WORK REQUEST:
Please print the whole of the listing that follows exactly.

'''

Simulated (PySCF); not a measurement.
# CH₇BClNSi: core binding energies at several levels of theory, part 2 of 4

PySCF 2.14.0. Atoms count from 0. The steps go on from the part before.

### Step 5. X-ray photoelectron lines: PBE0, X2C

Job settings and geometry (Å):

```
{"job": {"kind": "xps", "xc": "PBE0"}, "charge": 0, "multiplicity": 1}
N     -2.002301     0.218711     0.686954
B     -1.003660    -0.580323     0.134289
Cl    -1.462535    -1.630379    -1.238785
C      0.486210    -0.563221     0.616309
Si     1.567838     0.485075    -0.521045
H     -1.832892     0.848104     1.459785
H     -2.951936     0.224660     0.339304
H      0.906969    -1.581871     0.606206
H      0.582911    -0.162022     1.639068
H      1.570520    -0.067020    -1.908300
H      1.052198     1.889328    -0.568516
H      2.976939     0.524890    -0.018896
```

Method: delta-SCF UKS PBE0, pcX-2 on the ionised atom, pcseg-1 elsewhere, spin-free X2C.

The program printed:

'''

WRITTEN RESPONSE:
Simulated (PySCF); not a measurement.
# CH₇BClNSi: core binding energies at several levels of theory, part 2 of 4

PySCF 2.14.0. Atoms count from 0. The steps go on from the part before.

### Step 5. X-ray photoelectron lines: PBE0, X2C

Job settings and geometry (Å):

```
{"job": {"kind": "xps", "xc": "PBE0"}, "charge": 0, "multiplicity": 1}
N     -2.002301     0.218711     0.686954
B     -1.003660    -0.580323     0.134289
Cl    -1.462535    -1.630379    -1.238785
C      0.486210    -0.563221     0.616309
Si     1.567838     0.485075    -0.521045
H     -1.832892     0.848104     1.459785
H     -2.951936     0.224660     0.339304
H      0.906969    -1.581871     0.606206
H      0.582911    -0.162022     1.639068
H      1.570520    -0.067020    -1.908300
H      1.052198     1.889328    -0.568516
H      2.976939     0.524890    -0.018896
```

Method: delta-SCF UKS PBE0, pcX-2 on the ionised atom, pcseg-1 elsewhere, spin-free X2C.

The program printed:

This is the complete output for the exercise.